★ ★ ★ ★ ★ ★ ★
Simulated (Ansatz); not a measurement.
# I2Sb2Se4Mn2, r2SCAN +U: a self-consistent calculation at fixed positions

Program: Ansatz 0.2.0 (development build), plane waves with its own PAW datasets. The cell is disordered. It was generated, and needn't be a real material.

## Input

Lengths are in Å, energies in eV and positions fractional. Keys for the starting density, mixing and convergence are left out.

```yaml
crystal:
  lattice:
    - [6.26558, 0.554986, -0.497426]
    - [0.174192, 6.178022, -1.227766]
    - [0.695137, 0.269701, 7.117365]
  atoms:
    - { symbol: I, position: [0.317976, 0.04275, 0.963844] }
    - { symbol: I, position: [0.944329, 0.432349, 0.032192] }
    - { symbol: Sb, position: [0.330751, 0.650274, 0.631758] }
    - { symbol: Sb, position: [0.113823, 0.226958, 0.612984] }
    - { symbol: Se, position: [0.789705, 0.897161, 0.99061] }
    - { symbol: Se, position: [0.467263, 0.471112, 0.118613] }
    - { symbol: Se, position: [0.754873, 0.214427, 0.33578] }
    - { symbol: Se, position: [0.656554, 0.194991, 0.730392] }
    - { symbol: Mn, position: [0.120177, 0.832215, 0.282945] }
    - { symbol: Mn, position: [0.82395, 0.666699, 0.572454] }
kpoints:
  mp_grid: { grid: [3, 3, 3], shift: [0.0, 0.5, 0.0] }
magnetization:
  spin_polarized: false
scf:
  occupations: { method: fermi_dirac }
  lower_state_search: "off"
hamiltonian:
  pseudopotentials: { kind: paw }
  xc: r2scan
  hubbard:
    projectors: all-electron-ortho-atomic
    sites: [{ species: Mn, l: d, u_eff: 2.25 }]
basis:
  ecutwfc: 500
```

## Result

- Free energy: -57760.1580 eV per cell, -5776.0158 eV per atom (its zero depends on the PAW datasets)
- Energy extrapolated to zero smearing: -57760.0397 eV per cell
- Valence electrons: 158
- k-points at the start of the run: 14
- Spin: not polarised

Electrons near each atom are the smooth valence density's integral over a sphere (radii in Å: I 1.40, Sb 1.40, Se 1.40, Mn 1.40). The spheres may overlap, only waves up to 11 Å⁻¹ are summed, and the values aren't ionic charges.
★ ★ ★ ★ ★ ★ ★

Task item ::
The lines to copy run from the first line of the entries to the line containing "- Spin: not polarised"; copy them exactly and output nothing else.

Written reply ::
Simulated (Ansatz); not a measurement.
# I2Sb2Se4Mn2, r2SCAN +U: a self-consistent calculation at fixed positions

Program: Ansatz 0.2.0 (development build), plane waves with its own PAW datasets. The cell is disordered. It was generated, and needn't be a real material.

## Input

Lengths are in Å, energies in eV and positions fractional. Keys for the starting density, mixing and convergence are left out.

```yaml
crystal:
  lattice:
    - [6.26558, 0.554986, -0.497426]
    - [0.174192, 6.178022, -1.227766]
    - [0.695137, 0.269701, 7.117365]
  atoms:
    - { symbol: I, position: [0.317976, 0.04275, 0.963844] }
    - { symbol: I, position: [0.944329, 0.432349, 0.032192] }
    - { symbol: Sb, position: [0.330751, 0.650274, 0.631758] }
    - { symbol: Sb, position: [0.113823, 0.226958, 0.612984] }
    - { symbol: Se, position: [0.789705, 0.897161, 0.99061] }
    - { symbol: Se, position: [0.467263, 0.471112, 0.118613] }
    - { symbol: Se, position: [0.754873, 0.214427, 0.33578] }
    - { symbol: Se, position: [0.656554, 0.194991, 0.730392] }
    - { symbol: Mn, position: [0.120177, 0.832215, 0.282945] }
    - { symbol: Mn, position: [0.82395, 0.666699, 0.572454] }
kpoints:
  mp_grid: { grid: [3, 3, 3], shift: [0.0, 0.5, 0.0] }
magnetization:
  spin_polarized: false
scf:
  occupations: { method: fermi_dirac }
  lower_state_search: "off"
hamiltonian:
  pseudopotentials: { kind: paw }
  xc: r2scan
  hubbard:
    projectors: all-electron-ortho-atomic
    sites: [{ species: Mn, l: d, u_eff: 2.25 }]
basis:
  ecutwfc: 500
```

## Result

- Free energy: -57760.1580 eV per cell, -5776.0158 eV per atom (its zero depends on the PAW datasets)
- Energy extrapolated to zero smearing: -57760.0397 eV per cell
- Valence electrons: 158
- k-points at the start of the run: 14
- Spin: not polarised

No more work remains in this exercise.